The full listing below must be printed exactly, word for word.

╭──

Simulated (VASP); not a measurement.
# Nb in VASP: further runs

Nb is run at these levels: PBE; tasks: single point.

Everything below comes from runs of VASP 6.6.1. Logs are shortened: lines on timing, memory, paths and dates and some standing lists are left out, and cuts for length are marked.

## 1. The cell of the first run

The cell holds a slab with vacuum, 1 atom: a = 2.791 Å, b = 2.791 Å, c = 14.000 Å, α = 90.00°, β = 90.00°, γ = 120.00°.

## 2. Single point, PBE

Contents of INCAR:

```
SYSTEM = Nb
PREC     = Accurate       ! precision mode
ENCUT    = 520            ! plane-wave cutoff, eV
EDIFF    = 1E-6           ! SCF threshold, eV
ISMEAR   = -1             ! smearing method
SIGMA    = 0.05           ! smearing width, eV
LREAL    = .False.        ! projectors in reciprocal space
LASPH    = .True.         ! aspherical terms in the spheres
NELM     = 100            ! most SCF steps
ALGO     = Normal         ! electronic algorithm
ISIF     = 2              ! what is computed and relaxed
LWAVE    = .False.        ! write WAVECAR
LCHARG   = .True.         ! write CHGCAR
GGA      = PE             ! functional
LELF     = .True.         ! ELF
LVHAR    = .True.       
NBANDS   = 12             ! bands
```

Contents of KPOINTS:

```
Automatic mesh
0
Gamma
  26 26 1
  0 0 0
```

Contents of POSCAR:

╰──

Written response —
Simulated (VASP); not a measurement.
# Nb in VASP: further runs

Nb is run at these levels: PBE; tasks: single point.

Everything below comes from runs of VASP 6.6.1. Logs are shortened: lines on timing, memory, paths and dates and some standing lists are left out, and cuts for length are marked.

## 1. The cell of the first run

The cell holds a slab with vacuum, 1 atom: a = 2.791 Å, b = 2.791 Å, c = 14.000 Å, α = 90.00°, β = 90.00°, γ = 120.00°.

## 2. Single point, PBE

Contents of INCAR:

```
SYSTEM = Nb
PREC     = Accurate       ! precision mode
ENCUT    = 520            ! plane-wave cutoff, eV
EDIFF    = 1E-6           ! SCF threshold, eV
ISMEAR   = -1             ! smearing method
SIGMA    = 0.05           ! smearing width, eV
LREAL    = .False.        ! projectors in reciprocal space
LASPH    = .True.         ! aspherical terms in the spheres
NELM     = 100            ! most SCF steps
ALGO     = Normal         ! electronic algorithm
ISIF     = 2              ! what is computed and relaxed
LWAVE    = .False.        ! write WAVECAR
LCHARG   = .True.         ! write CHGCAR
GGA      = PE             ! functional
LELF     = .True.         ! ELF
LVHAR    = .True.       
NBANDS   = 12             ! bands
```

Contents of KPOINTS:

```
Automatic mesh
0
Gamma
  26 26 1
  0 0 0
```

Contents of POSCAR:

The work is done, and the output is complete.